▬▬▬▬▬▬▬▬▬▬

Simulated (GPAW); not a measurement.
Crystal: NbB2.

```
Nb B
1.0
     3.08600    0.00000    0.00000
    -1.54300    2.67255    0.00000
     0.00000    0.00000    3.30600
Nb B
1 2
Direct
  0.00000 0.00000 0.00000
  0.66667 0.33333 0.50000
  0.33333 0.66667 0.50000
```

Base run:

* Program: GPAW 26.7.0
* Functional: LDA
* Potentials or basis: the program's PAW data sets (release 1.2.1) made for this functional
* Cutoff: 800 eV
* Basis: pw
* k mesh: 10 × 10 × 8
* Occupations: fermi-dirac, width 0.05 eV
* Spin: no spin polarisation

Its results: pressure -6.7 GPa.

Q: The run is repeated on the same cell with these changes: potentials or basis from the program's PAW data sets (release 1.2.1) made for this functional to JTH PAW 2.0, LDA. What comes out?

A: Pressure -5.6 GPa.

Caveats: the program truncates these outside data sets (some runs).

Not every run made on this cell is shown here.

▬▬▬▬▬▬▬▬▬▬

§ **Assigned task**:
Extract the lines of the preceding material that run from the line with "Program: GPAW 26.7.0" through the line with "Its results: pressure -6.7 GPa.", inclusive, reproducing them exactly and adding nothing.

§ **Result**:
* Program: GPAW 26.7.0
* Functional: LDA
* Potentials or basis: the program's PAW data sets (release 1.2.1) made for this functional
* Cutoff: 800 eV
* Basis: pw
* k mesh: 10 × 10 × 8
* Occupations: fermi-dirac, width 0.05 eV
* Spin: no spin polarisation

Its results: pressure -6.7 GPa.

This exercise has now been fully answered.